#### [Exercise]
Please write every entry out again, exactly as it reads below.

Entries supplied below:

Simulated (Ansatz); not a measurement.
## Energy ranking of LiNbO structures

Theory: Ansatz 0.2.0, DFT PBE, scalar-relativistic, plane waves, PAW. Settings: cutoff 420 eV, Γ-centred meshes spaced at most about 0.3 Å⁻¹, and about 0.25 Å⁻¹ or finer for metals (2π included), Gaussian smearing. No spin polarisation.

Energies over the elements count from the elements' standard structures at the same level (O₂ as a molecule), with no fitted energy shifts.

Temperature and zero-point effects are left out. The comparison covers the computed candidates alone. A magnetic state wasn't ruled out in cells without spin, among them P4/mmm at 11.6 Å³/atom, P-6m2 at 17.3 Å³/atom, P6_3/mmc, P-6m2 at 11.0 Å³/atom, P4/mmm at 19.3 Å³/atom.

End of Entries supplied.

#### [Task output]
Simulated (Ansatz); not a measurement.
## Energy ranking of LiNbO structures

Theory: Ansatz 0.2.0, DFT PBE, scalar-relativistic, plane waves, PAW. Settings: cutoff 420 eV, Γ-centred meshes spaced at most about 0.3 Å⁻¹, and about 0.25 Å⁻¹ or finer for metals (2π included), Gaussian smearing. No spin polarisation.

Energies over the elements count from the elements' standard structures at the same level (O₂ as a molecule), with no fitted energy shifts.

Temperature and zero-point effects are left out. The comparison covers the computed candidates alone. A magnetic state wasn't ruled out in cells without spin, among them P4/mmm at 11.6 Å³/atom, P-6m2 at 17.3 Å³/atom, P6_3/mmc, P-6m2 at 11.0 Å³/atom, P4/mmm at 19.3 Å³/atom.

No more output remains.